#### Brief:
Type out every line of the data again, exactly.

** Opening Input data block **
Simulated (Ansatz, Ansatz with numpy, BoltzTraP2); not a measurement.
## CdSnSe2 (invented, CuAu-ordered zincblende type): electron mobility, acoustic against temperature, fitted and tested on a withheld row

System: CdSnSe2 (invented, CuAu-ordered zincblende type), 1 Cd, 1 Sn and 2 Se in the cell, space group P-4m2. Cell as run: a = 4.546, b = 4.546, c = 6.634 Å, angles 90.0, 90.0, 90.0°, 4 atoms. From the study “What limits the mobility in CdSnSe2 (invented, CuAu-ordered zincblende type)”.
** Closing Input data block **

#### Exercise output:
Simulated (Ansatz, Ansatz with numpy, BoltzTraP2); not a measurement.
## CdSnSe2 (invented, CuAu-ordered zincblende type): electron mobility, acoustic against temperature, fitted and tested on a withheld row

System: CdSnSe2 (invented, CuAu-ordered zincblende type), 1 Cd, 1 Sn and 2 Se in the cell, space group P-4m2. Cell as run: a = 4.546, b = 4.546, c = 6.634 Å, angles 90.0, 90.0, 90.0°, 4 atoms. From the study “What limits the mobility in CdSnSe2 (invented, CuAu-ordered zincblende type)”.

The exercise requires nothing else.